RECORDS SHOWN
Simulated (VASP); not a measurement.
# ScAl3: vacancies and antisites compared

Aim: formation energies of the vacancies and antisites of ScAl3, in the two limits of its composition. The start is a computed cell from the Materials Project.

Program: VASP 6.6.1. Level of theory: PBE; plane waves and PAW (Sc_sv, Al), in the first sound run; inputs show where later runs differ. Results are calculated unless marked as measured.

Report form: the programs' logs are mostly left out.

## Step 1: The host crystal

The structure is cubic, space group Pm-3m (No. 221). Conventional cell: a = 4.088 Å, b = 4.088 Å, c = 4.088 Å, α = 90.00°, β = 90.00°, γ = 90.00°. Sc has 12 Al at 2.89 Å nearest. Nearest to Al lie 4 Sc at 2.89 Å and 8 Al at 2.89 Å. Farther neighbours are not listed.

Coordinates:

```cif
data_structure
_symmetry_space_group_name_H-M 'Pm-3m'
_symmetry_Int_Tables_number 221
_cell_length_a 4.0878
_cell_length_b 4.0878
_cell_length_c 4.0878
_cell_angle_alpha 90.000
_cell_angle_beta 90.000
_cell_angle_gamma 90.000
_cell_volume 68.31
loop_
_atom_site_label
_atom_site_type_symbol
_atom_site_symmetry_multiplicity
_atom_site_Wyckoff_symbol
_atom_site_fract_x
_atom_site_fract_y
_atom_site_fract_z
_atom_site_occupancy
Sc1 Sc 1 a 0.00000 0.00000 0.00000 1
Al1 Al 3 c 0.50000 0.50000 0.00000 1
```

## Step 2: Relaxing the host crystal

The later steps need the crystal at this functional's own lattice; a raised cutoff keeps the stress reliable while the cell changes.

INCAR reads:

EXERCISE
Above are the entries. Copy exactly the part that opens with the line containing "## Step 2: Relaxing the host crystal" and closes with the line containing "The later steps", and no more.

EXERCISE SOLUTION
## Step 2: Relaxing the host crystal

The later steps need the crystal at this functional's own lattice; a raised cutoff keeps the stress reliable while the cell changes.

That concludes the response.